# Task item
Give the data again exactly, stopping after the "Q: Estimate the band gap on the k mesh." line.

-- Data follows --

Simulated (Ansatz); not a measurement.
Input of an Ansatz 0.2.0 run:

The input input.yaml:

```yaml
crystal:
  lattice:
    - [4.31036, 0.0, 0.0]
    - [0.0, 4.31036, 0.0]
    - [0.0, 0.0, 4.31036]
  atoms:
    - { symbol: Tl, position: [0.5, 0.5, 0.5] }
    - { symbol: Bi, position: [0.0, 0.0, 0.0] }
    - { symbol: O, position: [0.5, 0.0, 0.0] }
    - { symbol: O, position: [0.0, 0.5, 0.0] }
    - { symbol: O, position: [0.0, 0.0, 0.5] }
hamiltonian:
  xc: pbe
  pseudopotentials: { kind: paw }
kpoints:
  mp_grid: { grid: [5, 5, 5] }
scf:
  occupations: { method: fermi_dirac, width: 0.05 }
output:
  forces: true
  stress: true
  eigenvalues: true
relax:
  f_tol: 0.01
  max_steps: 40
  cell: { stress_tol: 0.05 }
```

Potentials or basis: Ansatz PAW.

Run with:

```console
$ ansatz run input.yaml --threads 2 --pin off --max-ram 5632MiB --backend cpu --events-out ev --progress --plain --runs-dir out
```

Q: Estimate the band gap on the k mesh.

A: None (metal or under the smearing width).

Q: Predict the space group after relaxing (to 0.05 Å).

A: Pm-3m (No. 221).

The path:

-- Data concluded --

# Response area
Simulated (Ansatz); not a measurement.
Input of an Ansatz 0.2.0 run:

The input input.yaml:

```yaml
crystal:
  lattice:
    - [4.31036, 0.0, 0.0]
    - [0.0, 4.31036, 0.0]
    - [0.0, 0.0, 4.31036]
  atoms:
    - { symbol: Tl, position: [0.5, 0.5, 0.5] }
    - { symbol: Bi, position: [0.0, 0.0, 0.0] }
    - { symbol: O, position: [0.5, 0.0, 0.0] }
    - { symbol: O, position: [0.0, 0.5, 0.0] }
    - { symbol: O, position: [0.0, 0.0, 0.5] }
hamiltonian:
  xc: pbe
  pseudopotentials: { kind: paw }
kpoints:
  mp_grid: { grid: [5, 5, 5] }
scf:
  occupations: { method: fermi_dirac, width: 0.05 }
output:
  forces: true
  stress: true
  eigenvalues: true
relax:
  f_tol: 0.01
  max_steps: 40
  cell: { stress_tol: 0.05 }
```

Potentials or basis: Ansatz PAW.

Run with:

```console
$ ansatz run input.yaml --threads 2 --pin off --max-ram 5632MiB --backend cpu --events-out ev --progress --plain --runs-dir out
```

Q: Estimate the band gap on the k mesh.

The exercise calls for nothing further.